→ **Action item**:
Please reproduce verbatim the lines below, from the first through the one with "## 1. The structure to begin with".

→ **Data for review**:
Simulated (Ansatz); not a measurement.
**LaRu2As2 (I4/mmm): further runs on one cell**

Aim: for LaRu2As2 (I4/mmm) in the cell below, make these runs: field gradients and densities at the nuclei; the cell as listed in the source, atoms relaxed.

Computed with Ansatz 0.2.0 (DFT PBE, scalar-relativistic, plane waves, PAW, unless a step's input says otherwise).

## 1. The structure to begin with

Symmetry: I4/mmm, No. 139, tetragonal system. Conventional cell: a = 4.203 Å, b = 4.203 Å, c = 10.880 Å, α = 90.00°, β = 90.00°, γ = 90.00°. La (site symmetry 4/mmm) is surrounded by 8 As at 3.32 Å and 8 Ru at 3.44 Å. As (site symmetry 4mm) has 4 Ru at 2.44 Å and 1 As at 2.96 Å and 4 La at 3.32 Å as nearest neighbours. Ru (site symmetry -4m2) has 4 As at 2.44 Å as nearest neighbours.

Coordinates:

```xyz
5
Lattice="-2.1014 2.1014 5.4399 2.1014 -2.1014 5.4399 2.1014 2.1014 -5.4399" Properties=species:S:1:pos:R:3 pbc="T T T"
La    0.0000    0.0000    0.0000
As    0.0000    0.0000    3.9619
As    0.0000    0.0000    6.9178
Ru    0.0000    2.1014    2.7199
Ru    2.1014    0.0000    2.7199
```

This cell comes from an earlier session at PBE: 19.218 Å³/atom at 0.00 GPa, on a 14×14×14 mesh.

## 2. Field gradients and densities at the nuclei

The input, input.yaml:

→ **Written solution**:
Simulated (Ansatz); not a measurement.
**LaRu2As2 (I4/mmm): further runs on one cell**

Aim: for LaRu2As2 (I4/mmm) in the cell below, make these runs: field gradients and densities at the nuclei; the cell as listed in the source, atoms relaxed.

Computed with Ansatz 0.2.0 (DFT PBE, scalar-relativistic, plane waves, PAW, unless a step's input says otherwise).

## 1. The structure to begin with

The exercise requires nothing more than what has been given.